> [Assigned task] Repeat, line for line, the entries below from the first line to the line containing "Problem. How do", counting both ends.

── Data records ──
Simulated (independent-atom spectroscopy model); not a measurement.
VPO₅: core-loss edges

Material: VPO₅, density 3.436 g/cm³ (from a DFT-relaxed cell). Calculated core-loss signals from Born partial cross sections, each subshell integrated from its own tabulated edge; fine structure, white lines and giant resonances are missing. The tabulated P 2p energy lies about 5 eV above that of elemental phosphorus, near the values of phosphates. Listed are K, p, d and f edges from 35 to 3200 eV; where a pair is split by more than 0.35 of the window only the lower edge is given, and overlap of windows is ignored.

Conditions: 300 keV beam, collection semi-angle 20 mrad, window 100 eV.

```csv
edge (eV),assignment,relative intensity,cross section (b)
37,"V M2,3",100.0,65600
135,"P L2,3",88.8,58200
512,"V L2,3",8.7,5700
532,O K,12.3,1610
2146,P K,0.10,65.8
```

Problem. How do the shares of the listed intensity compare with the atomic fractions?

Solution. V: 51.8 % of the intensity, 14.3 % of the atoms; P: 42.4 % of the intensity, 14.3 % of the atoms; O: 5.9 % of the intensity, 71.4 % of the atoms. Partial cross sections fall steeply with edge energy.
───

> [Exercise output]
Simulated (independent-atom spectroscopy model); not a measurement.
VPO₅: core-loss edges

Material: VPO₅, density 3.436 g/cm³ (from a DFT-relaxed cell). Calculated core-loss signals from Born partial cross sections, each subshell integrated from its own tabulated edge; fine structure, white lines and giant resonances are missing. The tabulated P 2p energy lies about 5 eV above that of elemental phosphorus, near the values of phosphates. Listed are K, p, d and f edges from 35 to 3200 eV; where a pair is split by more than 0.35 of the window only the lower edge is given, and overlap of windows is ignored.

Conditions: 300 keV beam, collection semi-angle 20 mrad, window 100 eV.

```csv
edge (eV),assignment,relative intensity,cross section (b)
37,"V M2,3",100.0,65600
135,"P L2,3",88.8,58200
512,"V L2,3",8.7,5700
532,O K,12.3,1610
2146,P K,0.10,65.8
```

Problem. How do the shares of the listed intensity compare with the atomic fractions?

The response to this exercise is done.